◆ Required action ◆
Beneath this instruction is a listing. Transcribe from it only the stretch from the line with "(GPa) | -0.1 |" through the line with "the smearing closes.", both end lines included, exactly as written.

◆ Recorded information ◆
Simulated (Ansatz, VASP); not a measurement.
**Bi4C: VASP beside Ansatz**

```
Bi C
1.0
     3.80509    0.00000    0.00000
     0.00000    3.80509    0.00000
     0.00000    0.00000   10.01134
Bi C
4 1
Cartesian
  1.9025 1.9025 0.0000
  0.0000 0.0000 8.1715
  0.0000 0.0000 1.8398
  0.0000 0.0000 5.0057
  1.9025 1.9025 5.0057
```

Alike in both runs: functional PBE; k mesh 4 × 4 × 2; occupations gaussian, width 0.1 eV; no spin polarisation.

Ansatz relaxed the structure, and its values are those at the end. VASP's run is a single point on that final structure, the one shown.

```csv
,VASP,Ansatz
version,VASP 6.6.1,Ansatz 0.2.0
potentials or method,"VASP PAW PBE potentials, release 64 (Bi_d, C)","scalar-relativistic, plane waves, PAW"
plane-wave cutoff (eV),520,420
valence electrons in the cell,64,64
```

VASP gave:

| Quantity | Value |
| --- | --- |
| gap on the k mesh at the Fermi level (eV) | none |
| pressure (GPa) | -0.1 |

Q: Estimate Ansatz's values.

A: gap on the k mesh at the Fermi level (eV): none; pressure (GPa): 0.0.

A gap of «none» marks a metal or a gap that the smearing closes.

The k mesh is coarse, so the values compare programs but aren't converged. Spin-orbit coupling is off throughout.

◆ Answer area ◆
| pressure (GPa) | -0.1 |

Q: Estimate Ansatz's values.

A: gap on the k mesh at the Fermi level (eV): none; pressure (GPa): 0.0.

A gap of «none» marks a metal or a gap that the smearing closes.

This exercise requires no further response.